BRIEF >> When you reach the line containing "A: A metal: bands" in the entries below, begin reproducing lines exactly, and stop once the line containing "Q: Which levels" is done.

SUPPLIED ENTRIES >>
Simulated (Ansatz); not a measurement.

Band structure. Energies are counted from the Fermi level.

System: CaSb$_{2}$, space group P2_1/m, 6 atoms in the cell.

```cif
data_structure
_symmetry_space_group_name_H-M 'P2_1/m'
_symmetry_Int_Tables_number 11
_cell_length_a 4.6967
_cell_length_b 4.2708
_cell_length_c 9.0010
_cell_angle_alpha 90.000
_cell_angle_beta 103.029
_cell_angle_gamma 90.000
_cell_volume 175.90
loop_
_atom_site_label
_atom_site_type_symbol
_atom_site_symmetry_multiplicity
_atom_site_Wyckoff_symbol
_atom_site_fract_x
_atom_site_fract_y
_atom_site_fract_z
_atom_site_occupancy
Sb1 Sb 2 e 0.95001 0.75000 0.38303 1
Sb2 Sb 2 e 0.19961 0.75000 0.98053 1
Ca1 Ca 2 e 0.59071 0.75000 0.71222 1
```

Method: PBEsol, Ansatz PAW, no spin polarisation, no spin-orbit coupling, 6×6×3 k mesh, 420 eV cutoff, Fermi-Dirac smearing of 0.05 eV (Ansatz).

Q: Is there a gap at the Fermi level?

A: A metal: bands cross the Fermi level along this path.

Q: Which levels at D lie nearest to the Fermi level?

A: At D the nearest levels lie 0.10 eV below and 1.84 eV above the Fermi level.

WRITTEN RESPONSE >>
A: A metal: bands cross the Fermi level along this path.

Q: Which levels at D lie nearest to the Fermi level?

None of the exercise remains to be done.